Restate word for word the lines of the entries below, starting with the line that holds "v_l = √((K + 4G/3)/ρ)" and ending with the line that holds "The cell was", and no others.

- Opening Delimiter -

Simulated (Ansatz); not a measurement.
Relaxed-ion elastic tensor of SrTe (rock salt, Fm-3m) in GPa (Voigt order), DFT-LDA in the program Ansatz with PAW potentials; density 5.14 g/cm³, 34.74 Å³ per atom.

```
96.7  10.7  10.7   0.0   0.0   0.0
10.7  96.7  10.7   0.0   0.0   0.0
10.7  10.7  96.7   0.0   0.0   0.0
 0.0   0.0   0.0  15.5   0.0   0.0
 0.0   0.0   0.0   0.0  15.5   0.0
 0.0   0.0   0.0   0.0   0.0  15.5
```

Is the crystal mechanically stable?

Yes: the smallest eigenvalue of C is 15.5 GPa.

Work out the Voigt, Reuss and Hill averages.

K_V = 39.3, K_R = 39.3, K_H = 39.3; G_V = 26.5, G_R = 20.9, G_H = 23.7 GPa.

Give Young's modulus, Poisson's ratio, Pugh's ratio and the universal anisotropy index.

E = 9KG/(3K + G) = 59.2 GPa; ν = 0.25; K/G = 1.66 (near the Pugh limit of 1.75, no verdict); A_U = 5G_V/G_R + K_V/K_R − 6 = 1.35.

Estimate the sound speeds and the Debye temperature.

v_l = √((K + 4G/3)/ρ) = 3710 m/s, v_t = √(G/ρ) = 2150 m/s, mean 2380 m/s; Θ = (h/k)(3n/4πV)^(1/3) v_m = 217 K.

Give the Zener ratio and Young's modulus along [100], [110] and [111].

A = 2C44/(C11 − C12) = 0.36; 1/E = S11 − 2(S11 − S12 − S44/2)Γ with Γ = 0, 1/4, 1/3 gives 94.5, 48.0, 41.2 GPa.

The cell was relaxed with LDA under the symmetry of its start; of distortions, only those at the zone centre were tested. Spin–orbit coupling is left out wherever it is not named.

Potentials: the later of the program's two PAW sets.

- Closing Delimiter -

> **Written response**:
v_l = √((K + 4G/3)/ρ) = 3710 m/s, v_t = √(G/ρ) = 2150 m/s, mean 2380 m/s; Θ = (h/k)(3n/4πV)^(1/3) v_m = 217 K.

Give the Zener ratio and Young's modulus along [100], [110] and [111].

A = 2C44/(C11 − C12) = 0.36; 1/E = S11 − 2(S11 − S12 − S44/2)Γ with Γ = 0, 1/4, 1/3 gives 94.5, 48.0, 41.2 GPa.

The cell was relaxed with LDA under the symmetry of its start; of distortions, only those at the zone centre were tested. Spin–orbit coupling is left out wherever it is not named.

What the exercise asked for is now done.